__Work request__:
Below are entries; print them exactly from the first line through the one containing "The sample is".

__Supplied material__:
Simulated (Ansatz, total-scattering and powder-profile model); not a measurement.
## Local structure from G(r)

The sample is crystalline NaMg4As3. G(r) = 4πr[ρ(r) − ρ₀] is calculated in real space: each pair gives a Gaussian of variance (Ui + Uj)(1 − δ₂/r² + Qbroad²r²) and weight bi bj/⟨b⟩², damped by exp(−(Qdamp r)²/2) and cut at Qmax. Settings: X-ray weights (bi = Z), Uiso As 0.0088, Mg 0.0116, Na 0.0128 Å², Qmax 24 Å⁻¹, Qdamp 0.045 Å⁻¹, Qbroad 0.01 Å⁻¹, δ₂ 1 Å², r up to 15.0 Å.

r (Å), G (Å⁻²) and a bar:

__Exercise solution__:
Simulated (Ansatz, total-scattering and powder-profile model); not a measurement.
## Local structure from G(r)

The sample is crystalline NaMg4As3. G(r) = 4πr[ρ(r) − ρ₀] is calculated in real space: each pair gives a Gaussian of variance (Ui + Uj)(1 − δ₂/r² + Qbroad²r²) and weight bi bj/⟨b⟩², damped by exp(−(Qdamp r)²/2) and cut at Qmax. Settings: X-ray weights (bi = Z), Uiso As 0.0088, Mg 0.0116, Na 0.0128 Å², Qmax 24 Å⁻¹, Qdamp 0.045 Å⁻¹, Qbroad 0.01 Å⁻¹, δ₂ 1 Å², r up to 15.0 Å.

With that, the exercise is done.